**REQUIRED ACTION**
Could you return all of the records exactly as they stand?

**PROVIDED DATA**
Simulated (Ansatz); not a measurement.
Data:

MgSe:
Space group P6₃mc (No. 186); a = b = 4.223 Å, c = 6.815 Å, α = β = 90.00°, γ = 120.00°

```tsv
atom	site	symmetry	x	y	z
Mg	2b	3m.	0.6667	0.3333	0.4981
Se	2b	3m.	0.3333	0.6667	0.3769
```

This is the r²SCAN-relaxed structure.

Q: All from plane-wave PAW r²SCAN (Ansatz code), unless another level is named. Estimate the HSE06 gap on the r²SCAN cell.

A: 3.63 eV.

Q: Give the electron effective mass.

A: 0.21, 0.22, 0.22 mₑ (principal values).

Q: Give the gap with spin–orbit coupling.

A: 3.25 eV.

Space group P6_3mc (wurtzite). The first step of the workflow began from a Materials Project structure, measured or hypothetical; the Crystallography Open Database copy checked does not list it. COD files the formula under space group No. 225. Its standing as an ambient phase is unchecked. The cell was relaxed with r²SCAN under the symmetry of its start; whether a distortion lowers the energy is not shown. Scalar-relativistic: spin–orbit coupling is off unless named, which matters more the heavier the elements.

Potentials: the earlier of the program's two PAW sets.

**ANSWER AREA**
Simulated (Ansatz); not a measurement.
Data:

MgSe:
Space group P6₃mc (No. 186); a = b = 4.223 Å, c = 6.815 Å, α = β = 90.00°, γ = 120.00°

```tsv
atom	site	symmetry	x	y	z
Mg	2b	3m.	0.6667	0.3333	0.4981
Se	2b	3m.	0.3333	0.6667	0.3769
```

This is the r²SCAN-relaxed structure.

Q: All from plane-wave PAW r²SCAN (Ansatz code), unless another level is named. Estimate the HSE06 gap on the r²SCAN cell.

A: 3.63 eV.

Q: Give the electron effective mass.

A: 0.21, 0.22, 0.22 mₑ (principal values).

Q: Give the gap with spin–orbit coupling.

A: 3.25 eV.

Space group P6_3mc (wurtzite). The first step of the workflow began from a Materials Project structure, measured or hypothetical; the Crystallography Open Database copy checked does not list it. COD files the formula under space group No. 225. Its standing as an ambient phase is unchecked. The cell was relaxed with r²SCAN under the symmetry of its start; whether a distortion lowers the energy is not shown. Scalar-relativistic: spin–orbit coupling is off unless named, which matters more the heavier the elements.

Potentials: the earlier of the program's two PAW sets.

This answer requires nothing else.